## [Assignment]
Output every line from the beginning of the records through the line that contains "All numbers below", exactly as it appears.

>>>

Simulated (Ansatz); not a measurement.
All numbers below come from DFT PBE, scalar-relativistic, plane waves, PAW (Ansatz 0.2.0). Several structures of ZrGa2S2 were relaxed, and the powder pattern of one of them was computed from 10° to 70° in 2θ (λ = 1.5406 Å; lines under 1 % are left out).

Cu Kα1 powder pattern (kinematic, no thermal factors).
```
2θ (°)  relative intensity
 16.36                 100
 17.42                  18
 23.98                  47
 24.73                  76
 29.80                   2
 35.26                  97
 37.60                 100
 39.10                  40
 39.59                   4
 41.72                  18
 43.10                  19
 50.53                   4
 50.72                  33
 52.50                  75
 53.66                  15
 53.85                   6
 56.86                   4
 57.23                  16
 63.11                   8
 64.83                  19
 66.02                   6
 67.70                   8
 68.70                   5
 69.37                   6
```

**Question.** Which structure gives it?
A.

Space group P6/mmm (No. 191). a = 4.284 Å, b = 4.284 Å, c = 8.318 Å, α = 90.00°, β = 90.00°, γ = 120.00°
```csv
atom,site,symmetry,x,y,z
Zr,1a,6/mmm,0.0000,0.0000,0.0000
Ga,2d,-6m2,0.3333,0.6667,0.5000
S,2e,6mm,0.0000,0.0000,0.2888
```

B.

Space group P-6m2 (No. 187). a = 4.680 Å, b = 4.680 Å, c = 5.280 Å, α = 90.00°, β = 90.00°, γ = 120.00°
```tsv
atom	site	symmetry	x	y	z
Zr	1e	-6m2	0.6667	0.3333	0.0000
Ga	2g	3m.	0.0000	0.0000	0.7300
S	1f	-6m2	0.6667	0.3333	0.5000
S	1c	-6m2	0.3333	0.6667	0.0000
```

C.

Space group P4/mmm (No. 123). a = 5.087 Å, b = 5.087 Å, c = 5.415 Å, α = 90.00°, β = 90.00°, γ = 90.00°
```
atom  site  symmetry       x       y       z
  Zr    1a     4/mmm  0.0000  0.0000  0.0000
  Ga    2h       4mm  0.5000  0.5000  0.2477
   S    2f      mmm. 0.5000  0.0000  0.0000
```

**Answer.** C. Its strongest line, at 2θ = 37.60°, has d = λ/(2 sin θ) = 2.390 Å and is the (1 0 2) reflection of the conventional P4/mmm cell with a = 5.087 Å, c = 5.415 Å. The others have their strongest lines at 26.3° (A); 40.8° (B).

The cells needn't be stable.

<<<

## [Task answer]
Simulated (Ansatz); not a measurement.
All numbers below come from DFT PBE, scalar-relativistic, plane waves, PAW (Ansatz 0.2.0). Several structures of ZrGa2S2 were relaxed, and the powder pattern of one of them was computed from 10° to 70° in 2θ (λ = 1.5406 Å; lines under 1 % are left out).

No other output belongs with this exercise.